#####

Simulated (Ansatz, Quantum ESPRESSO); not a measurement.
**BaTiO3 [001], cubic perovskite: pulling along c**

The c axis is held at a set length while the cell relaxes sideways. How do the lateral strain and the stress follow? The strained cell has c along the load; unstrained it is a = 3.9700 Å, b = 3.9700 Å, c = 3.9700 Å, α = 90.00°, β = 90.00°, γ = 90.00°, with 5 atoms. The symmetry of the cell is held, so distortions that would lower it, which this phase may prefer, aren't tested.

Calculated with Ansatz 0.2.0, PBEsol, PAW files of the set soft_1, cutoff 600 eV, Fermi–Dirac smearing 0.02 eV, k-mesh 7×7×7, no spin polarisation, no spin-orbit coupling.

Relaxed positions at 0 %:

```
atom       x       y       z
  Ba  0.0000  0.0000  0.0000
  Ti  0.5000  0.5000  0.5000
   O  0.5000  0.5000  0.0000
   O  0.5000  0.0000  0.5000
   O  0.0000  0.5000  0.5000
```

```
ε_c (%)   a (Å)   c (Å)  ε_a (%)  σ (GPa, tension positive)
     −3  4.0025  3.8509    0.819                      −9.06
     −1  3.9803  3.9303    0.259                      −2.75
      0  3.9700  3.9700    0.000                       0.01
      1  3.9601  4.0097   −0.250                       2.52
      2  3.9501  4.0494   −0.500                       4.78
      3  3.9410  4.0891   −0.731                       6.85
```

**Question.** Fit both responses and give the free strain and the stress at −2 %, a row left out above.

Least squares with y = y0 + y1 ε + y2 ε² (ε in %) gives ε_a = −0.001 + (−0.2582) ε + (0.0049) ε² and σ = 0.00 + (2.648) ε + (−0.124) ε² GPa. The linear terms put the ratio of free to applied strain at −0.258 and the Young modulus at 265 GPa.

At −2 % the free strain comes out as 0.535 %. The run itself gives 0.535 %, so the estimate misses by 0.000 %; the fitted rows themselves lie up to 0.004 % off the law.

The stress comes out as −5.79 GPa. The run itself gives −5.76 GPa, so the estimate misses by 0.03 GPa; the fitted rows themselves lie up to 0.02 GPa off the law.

#####

ACTION ITEM — Exactly repeat the lines running from the top of the listing to the line bearing "pulling along c**", both of those lines included, and only them.

TASK OUTPUT —
Simulated (Ansatz, Quantum ESPRESSO); not a measurement.
**BaTiO3 [001], cubic perovskite: pulling along c**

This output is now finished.